**** Available data ****
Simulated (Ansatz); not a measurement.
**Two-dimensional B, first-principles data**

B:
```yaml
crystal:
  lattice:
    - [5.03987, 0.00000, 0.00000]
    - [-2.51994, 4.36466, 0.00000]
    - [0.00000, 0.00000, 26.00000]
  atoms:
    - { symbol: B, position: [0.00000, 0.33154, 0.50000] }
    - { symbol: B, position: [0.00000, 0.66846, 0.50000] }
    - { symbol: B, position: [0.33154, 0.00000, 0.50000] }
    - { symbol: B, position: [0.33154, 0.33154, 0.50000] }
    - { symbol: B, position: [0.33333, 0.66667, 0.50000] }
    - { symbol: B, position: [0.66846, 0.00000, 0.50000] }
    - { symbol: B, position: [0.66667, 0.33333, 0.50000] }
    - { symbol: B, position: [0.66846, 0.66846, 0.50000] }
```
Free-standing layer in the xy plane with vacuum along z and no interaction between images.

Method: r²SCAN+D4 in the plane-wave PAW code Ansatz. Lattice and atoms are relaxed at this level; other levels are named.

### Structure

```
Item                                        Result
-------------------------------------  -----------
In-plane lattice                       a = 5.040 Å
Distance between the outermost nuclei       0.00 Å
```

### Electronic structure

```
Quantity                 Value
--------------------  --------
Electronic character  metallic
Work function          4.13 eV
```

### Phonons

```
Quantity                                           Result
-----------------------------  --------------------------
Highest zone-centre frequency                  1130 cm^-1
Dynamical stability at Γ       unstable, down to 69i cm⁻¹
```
****

Action item:
Set the listing above down once more in full, exactly as it is.

Answer box:
Simulated (Ansatz); not a measurement.
**Two-dimensional B, first-principles data**

B:
```yaml
crystal:
  lattice:
    - [5.03987, 0.00000, 0.00000]
    - [-2.51994, 4.36466, 0.00000]
    - [0.00000, 0.00000, 26.00000]
  atoms:
    - { symbol: B, position: [0.00000, 0.33154, 0.50000] }
    - { symbol: B, position: [0.00000, 0.66846, 0.50000] }
    - { symbol: B, position: [0.33154, 0.00000, 0.50000] }
    - { symbol: B, position: [0.33154, 0.33154, 0.50000] }
    - { symbol: B, position: [0.33333, 0.66667, 0.50000] }
    - { symbol: B, position: [0.66846, 0.00000, 0.50000] }
    - { symbol: B, position: [0.66667, 0.33333, 0.50000] }
    - { symbol: B, position: [0.66846, 0.66846, 0.50000] }
```
Free-standing layer in the xy plane with vacuum along z and no interaction between images.

Method: r²SCAN+D4 in the plane-wave PAW code Ansatz. Lattice and atoms are relaxed at this level; other levels are named.

### Structure

```
Item                                        Result
-------------------------------------  -----------
In-plane lattice                       a = 5.040 Å
Distance between the outermost nuclei       0.00 Å
```

### Electronic structure

```
Quantity                 Value
--------------------  --------
Electronic character  metallic
Work function          4.13 eV
```

### Phonons

```
Quantity                                           Result
-----------------------------  --------------------------
Highest zone-centre frequency                  1130 cm^-1
Dynamical stability at Γ       unstable, down to 69i cm⁻¹
```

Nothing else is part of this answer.